** LISTED RECORDS follows **
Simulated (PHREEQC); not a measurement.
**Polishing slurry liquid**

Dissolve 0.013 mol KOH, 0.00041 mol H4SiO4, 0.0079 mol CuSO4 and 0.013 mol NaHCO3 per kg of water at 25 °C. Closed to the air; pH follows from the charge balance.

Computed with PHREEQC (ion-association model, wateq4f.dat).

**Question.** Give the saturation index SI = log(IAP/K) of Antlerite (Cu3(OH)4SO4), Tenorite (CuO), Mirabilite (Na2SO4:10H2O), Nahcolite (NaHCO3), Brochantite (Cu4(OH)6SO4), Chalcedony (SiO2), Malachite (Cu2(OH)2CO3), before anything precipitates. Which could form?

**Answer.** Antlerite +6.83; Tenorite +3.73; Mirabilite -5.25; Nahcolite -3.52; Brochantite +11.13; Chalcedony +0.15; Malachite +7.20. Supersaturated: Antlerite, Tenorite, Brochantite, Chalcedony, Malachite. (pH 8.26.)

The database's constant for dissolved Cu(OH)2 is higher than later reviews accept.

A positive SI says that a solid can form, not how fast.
** End of LISTED RECORDS **

* ASSIGNED TASK
Transcribe, with no changes, the listing above from its first line through the line with "Which could form?", including that line, and stop once it is done.

* RESULT
Simulated (PHREEQC); not a measurement.
**Polishing slurry liquid**

Dissolve 0.013 mol KOH, 0.00041 mol H4SiO4, 0.0079 mol CuSO4 and 0.013 mol NaHCO3 per kg of water at 25 °C. Closed to the air; pH follows from the charge balance.

Computed with PHREEQC (ion-association model, wateq4f.dat).

**Question.** Give the saturation index SI = log(IAP/K) of Antlerite (Cu3(OH)4SO4), Tenorite (CuO), Mirabilite (Na2SO4:10H2O), Nahcolite (NaHCO3), Brochantite (Cu4(OH)6SO4), Chalcedony (SiO2), Malachite (Cu2(OH)2CO3), before anything precipitates. Which could form?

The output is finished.